◆ **Work order**
Only these lines of the data below are wanted: the one with "Aim: relax LuScAsN, then", the one with "Before any relaxation, the", and any lines between them, each repeated exactly.

▬▬▬▬▬▬

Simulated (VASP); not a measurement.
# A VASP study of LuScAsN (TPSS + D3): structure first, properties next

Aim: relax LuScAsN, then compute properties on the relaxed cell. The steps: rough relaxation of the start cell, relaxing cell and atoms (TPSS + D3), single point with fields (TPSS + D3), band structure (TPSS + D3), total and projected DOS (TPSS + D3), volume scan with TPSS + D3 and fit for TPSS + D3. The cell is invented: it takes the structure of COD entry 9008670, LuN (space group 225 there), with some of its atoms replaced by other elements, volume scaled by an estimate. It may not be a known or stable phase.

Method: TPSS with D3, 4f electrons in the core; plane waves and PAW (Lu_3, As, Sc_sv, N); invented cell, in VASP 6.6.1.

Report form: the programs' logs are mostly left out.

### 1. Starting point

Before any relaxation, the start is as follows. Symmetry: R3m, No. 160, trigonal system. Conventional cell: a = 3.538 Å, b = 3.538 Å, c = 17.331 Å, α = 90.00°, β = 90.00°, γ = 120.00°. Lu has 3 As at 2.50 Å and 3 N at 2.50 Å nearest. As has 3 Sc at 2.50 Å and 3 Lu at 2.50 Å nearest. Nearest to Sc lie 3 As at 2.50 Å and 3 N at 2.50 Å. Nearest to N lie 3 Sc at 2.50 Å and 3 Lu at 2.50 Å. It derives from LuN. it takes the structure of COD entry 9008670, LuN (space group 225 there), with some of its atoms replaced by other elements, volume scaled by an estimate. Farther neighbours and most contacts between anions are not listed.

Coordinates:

▬▬▬▬▬▬

◆ **Problem solution**
Aim: relax LuScAsN, then compute properties on the relaxed cell. The steps: rough relaxation of the start cell, relaxing cell and atoms (TPSS + D3), single point with fields (TPSS + D3), band structure (TPSS + D3), total and projected DOS (TPSS + D3), volume scan with TPSS + D3 and fit for TPSS + D3. The cell is invented: it takes the structure of COD entry 9008670, LuN (space group 225 there), with some of its atoms replaced by other elements, volume scaled by an estimate. It may not be a known or stable phase.

Method: TPSS with D3, 4f electrons in the core; plane waves and PAW (Lu_3, As, Sc_sv, N); invented cell, in VASP 6.6.1.

Report form: the programs' logs are mostly left out.

### 1. Starting point

Before any relaxation, the start is as follows. Symmetry: R3m, No. 160, trigonal system. Conventional cell: a = 3.538 Å, b = 3.538 Å, c = 17.331 Å, α = 90.00°, β = 90.00°, γ = 120.00°. Lu has 3 As at 2.50 Å and 3 N at 2.50 Å nearest. As has 3 Sc at 2.50 Å and 3 Lu at 2.50 Å nearest. Nearest to Sc lie 3 As at 2.50 Å and 3 N at 2.50 Å. Nearest to N lie 3 Sc at 2.50 Å and 3 Lu at 2.50 Å. It derives from LuN. it takes the structure of COD entry 9008670, LuN (space group 225 there), with some of its atoms replaced by other elements, volume scaled by an estimate. Farther neighbours and most contacts between anions are not listed.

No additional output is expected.